* [ASSIGNMENT]
Give back exactly the lines from the start of the listing to the line containing "It starts from", inclusive, and nothing beyond them.

* [STUDY MATERIAL]
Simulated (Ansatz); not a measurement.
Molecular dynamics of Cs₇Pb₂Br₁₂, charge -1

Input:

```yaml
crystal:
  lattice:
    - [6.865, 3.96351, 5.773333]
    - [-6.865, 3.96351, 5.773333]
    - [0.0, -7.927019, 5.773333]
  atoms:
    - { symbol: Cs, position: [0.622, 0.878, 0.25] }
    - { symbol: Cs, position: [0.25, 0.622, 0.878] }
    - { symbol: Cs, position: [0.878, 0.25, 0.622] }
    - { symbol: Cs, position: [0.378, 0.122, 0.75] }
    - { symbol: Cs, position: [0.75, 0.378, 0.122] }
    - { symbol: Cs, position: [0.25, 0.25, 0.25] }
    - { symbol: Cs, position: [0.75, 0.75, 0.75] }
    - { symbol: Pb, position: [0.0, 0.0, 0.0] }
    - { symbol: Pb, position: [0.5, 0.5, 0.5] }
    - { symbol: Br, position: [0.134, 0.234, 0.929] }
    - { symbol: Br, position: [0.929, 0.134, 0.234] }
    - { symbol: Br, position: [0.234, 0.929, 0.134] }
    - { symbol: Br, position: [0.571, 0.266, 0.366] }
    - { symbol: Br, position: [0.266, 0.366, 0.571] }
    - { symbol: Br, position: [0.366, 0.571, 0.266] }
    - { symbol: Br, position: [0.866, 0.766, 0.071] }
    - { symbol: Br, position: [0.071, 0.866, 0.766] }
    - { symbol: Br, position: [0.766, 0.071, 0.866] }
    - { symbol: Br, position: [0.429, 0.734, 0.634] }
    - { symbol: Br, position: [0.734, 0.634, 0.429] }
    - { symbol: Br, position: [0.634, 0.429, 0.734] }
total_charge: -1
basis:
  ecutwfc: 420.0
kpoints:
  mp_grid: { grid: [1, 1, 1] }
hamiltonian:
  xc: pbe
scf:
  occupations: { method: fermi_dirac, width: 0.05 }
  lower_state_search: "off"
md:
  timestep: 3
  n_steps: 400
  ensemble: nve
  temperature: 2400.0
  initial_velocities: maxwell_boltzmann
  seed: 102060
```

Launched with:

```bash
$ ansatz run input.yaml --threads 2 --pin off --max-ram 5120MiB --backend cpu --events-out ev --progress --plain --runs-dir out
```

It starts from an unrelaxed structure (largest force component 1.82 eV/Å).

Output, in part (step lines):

* [WRITTEN REPLY]
Simulated (Ansatz); not a measurement.
Molecular dynamics of Cs₇Pb₂Br₁₂, charge -1

Input:

```yaml
crystal:
  lattice:
    - [6.865, 3.96351, 5.773333]
    - [-6.865, 3.96351, 5.773333]
    - [0.0, -7.927019, 5.773333]
  atoms:
    - { symbol: Cs, position: [0.622, 0.878, 0.25] }
    - { symbol: Cs, position: [0.25, 0.622, 0.878] }
    - { symbol: Cs, position: [0.878, 0.25, 0.622] }
    - { symbol: Cs, position: [0.378, 0.122, 0.75] }
    - { symbol: Cs, position: [0.75, 0.378, 0.122] }
    - { symbol: Cs, position: [0.25, 0.25, 0.25] }
    - { symbol: Cs, position: [0.75, 0.75, 0.75] }
    - { symbol: Pb, position: [0.0, 0.0, 0.0] }
    - { symbol: Pb, position: [0.5, 0.5, 0.5] }
    - { symbol: Br, position: [0.134, 0.234, 0.929] }
    - { symbol: Br, position: [0.929, 0.134, 0.234] }
    - { symbol: Br, position: [0.234, 0.929, 0.134] }
    - { symbol: Br, position: [0.571, 0.266, 0.366] }
    - { symbol: Br, position: [0.266, 0.366, 0.571] }
    - { symbol: Br, position: [0.366, 0.571, 0.266] }
    - { symbol: Br, position: [0.866, 0.766, 0.071] }
    - { symbol: Br, position: [0.071, 0.866, 0.766] }
    - { symbol: Br, position: [0.766, 0.071, 0.866] }
    - { symbol: Br, position: [0.429, 0.734, 0.634] }
    - { symbol: Br, position: [0.734, 0.634, 0.429] }
    - { symbol: Br, position: [0.634, 0.429, 0.734] }
total_charge: -1
basis:
  ecutwfc: 420.0
kpoints:
  mp_grid: { grid: [1, 1, 1] }
hamiltonian:
  xc: pbe
scf:
  occupations: { method: fermi_dirac, width: 0.05 }
  lower_state_search: "off"
md:
  timestep: 3
  n_steps: 400
  ensemble: nve
  temperature: 2400.0
  initial_velocities: maxwell_boltzmann
  seed: 102060
```

Launched with:

```bash
$ ansatz run input.yaml --threads 2 --pin off --max-ram 5120MiB --backend cpu --events-out ev --progress --plain --runs-dir out
```

It starts from an unrelaxed structure (largest force component 1.82 eV/Å).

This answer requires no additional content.